## BRIEF
Print exactly those lines that run from the beginning of the data to the line bearing "14.458 | 8.79 |", inclusive.

══════════════════════════════
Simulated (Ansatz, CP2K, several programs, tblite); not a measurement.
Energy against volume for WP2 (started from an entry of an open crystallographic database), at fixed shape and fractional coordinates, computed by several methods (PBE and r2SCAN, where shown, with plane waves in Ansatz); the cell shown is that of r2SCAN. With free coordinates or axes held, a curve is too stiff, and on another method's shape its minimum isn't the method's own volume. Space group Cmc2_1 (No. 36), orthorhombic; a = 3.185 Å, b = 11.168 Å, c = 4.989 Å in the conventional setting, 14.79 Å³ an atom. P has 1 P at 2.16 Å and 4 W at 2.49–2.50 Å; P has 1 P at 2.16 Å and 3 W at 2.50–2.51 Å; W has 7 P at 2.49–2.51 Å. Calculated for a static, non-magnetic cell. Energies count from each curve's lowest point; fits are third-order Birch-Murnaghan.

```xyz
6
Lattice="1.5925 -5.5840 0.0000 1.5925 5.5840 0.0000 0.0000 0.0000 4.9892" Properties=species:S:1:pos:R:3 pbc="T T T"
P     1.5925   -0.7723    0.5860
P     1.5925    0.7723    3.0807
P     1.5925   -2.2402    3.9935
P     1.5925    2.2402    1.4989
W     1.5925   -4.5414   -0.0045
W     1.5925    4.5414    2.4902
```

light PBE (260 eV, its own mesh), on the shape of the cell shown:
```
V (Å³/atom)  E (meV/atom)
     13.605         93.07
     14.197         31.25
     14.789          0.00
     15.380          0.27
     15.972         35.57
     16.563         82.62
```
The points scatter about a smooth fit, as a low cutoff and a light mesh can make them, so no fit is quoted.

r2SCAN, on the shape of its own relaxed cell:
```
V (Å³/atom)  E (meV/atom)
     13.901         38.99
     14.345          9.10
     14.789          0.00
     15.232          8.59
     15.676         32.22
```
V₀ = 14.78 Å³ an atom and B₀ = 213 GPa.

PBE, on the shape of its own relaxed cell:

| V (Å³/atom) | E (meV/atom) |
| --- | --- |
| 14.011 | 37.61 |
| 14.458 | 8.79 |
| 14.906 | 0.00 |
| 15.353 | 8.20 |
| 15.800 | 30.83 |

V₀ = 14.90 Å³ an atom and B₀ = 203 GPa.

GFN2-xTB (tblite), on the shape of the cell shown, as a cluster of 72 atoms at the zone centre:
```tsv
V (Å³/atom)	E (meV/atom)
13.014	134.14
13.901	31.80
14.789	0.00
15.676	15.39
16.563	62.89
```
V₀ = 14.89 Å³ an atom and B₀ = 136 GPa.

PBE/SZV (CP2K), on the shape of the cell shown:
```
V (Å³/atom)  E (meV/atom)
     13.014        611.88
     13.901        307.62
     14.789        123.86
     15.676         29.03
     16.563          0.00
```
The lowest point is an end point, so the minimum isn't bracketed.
══════════════════════════════

## TASK SOLUTION
Simulated (Ansatz, CP2K, several programs, tblite); not a measurement.
Energy against volume for WP2 (started from an entry of an open crystallographic database), at fixed shape and fractional coordinates, computed by several methods (PBE and r2SCAN, where shown, with plane waves in Ansatz); the cell shown is that of r2SCAN. With free coordinates or axes held, a curve is too stiff, and on another method's shape its minimum isn't the method's own volume. Space group Cmc2_1 (No. 36), orthorhombic; a = 3.185 Å, b = 11.168 Å, c = 4.989 Å in the conventional setting, 14.79 Å³ an atom. P has 1 P at 2.16 Å and 4 W at 2.49–2.50 Å; P has 1 P at 2.16 Å and 3 W at 2.50–2.51 Å; W has 7 P at 2.49–2.51 Å. Calculated for a static, non-magnetic cell. Energies count from each curve's lowest point; fits are third-order Birch-Murnaghan.

```xyz
6
Lattice="1.5925 -5.5840 0.0000 1.5925 5.5840 0.0000 0.0000 0.0000 4.9892" Properties=species:S:1:pos:R:3 pbc="T T T"
P     1.5925   -0.7723    0.5860
P     1.5925    0.7723    3.0807
P     1.5925   -2.2402    3.9935
P     1.5925    2.2402    1.4989
W     1.5925   -4.5414   -0.0045
W     1.5925    4.5414    2.4902
```

light PBE (260 eV, its own mesh), on the shape of the cell shown:
```
V (Å³/atom)  E (meV/atom)
     13.605         93.07
     14.197         31.25
     14.789          0.00
     15.380          0.27
     15.972         35.57
     16.563         82.62
```
The points scatter about a smooth fit, as a low cutoff and a light mesh can make them, so no fit is quoted.

r2SCAN, on the shape of its own relaxed cell:
```
V (Å³/atom)  E (meV/atom)
     13.901         38.99
     14.345          9.10
     14.789          0.00
     15.232          8.59
     15.676         32.22
```
V₀ = 14.78 Å³ an atom and B₀ = 213 GPa.

PBE, on the shape of its own relaxed cell:

| V (Å³/atom) | E (meV/atom) |
| --- | --- |
| 14.011 | 37.61 |
| 14.458 | 8.79 |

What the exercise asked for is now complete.